Starting with the line that contains "C–O (1.26 Å): the" and stopping after the line that contains "C–C (1.20 Å): ρ", return each line below exactly as written, with no others.

::::::

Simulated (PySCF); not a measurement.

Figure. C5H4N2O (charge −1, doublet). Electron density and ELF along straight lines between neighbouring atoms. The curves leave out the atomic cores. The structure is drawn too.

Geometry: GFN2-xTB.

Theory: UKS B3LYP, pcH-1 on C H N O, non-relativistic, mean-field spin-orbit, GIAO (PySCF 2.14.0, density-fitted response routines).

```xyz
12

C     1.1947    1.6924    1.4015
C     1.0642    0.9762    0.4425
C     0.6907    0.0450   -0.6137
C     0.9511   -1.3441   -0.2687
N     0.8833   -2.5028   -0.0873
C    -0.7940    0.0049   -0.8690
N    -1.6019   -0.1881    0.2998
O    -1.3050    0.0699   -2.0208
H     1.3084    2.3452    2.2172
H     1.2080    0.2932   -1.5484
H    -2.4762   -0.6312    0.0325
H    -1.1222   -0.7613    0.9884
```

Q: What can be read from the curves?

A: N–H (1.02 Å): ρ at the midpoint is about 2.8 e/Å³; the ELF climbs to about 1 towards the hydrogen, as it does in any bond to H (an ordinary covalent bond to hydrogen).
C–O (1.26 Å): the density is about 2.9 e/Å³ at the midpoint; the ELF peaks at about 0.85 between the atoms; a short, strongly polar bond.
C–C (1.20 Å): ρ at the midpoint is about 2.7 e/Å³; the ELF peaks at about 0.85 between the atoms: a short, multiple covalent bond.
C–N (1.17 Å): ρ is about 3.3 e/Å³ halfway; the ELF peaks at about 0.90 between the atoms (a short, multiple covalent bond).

::::::

**TASK ANSWER**
C–O (1.26 Å): the density is about 2.9 e/Å³ at the midpoint; the ELF peaks at about 0.85 between the atoms; a short, strongly polar bond.
C–C (1.20 Å): ρ at the midpoint is about 2.7 e/Å³; the ELF peaks at about 0.85 between the atoms: a short, multiple covalent bond.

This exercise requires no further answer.